Repeat word for word every line of the data below, from the first through the line containing "The questions are", and stop there.

INPUT DATA START
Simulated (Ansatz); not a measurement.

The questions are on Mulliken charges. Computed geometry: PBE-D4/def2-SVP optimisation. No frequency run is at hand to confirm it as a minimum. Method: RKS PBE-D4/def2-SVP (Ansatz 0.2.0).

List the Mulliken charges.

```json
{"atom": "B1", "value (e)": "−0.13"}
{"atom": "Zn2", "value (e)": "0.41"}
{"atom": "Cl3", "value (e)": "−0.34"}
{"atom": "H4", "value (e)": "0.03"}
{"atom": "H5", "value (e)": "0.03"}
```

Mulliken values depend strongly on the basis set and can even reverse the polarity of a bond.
INPUT DATA END

- [EXPECTED ANSWER]
Simulated (Ansatz); not a measurement.

The questions are on Mulliken charges. Computed geometry: PBE-D4/def2-SVP optimisation. No frequency run is at hand to confirm it as a minimum. Method: RKS PBE-D4/def2-SVP (Ansatz 0.2.0).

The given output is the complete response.